*** Begin section ***
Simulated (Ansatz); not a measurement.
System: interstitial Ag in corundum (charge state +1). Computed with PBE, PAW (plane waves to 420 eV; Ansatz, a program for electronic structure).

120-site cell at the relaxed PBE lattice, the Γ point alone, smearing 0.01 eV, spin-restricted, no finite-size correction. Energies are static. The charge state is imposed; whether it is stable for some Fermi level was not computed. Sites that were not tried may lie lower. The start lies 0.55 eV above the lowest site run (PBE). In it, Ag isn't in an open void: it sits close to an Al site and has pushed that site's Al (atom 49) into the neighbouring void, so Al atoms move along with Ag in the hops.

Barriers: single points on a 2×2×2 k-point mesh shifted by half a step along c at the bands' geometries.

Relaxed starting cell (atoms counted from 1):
*** End section ***

#### WORK ITEM:
Begin at the line that has "System: interstitial Ag" in the entries above; stop after the line that has "Barriers: single points". Transcribe exactly those lines and no others.

#### ANSWER BOX:
System: interstitial Ag in corundum (charge state +1). Computed with PBE, PAW (plane waves to 420 eV; Ansatz, a program for electronic structure).

120-site cell at the relaxed PBE lattice, the Γ point alone, smearing 0.01 eV, spin-restricted, no finite-size correction. Energies are static. The charge state is imposed; whether it is stable for some Fermi level was not computed. Sites that were not tried may lie lower. The start lies 0.55 eV above the lowest site run (PBE). In it, Ag isn't in an open void: it sits close to an Al site and has pushed that site's Al (atom 49) into the neighbouring void, so Al atoms move along with Ag in the hops.

Barriers: single points on a 2×2×2 k-point mesh shifted by half a step along c at the bands' geometries.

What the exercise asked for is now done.